+++ Source material
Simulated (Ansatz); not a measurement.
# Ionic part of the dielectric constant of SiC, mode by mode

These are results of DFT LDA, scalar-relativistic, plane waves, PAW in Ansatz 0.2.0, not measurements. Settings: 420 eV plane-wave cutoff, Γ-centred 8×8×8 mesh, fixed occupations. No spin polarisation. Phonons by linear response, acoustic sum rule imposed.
++++++

Required action
Your task is to retype the data exactly, with no line missing.

Response
Simulated (Ansatz); not a measurement.
# Ionic part of the dielectric constant of SiC, mode by mode

These are results of DFT LDA, scalar-relativistic, plane waves, PAW in Ansatz 0.2.0, not measurements. Settings: 420 eV plane-wave cutoff, Γ-centred 8×8×8 mesh, fixed occupations. No spin polarisation. Phonons by linear response, acoustic sum rule imposed.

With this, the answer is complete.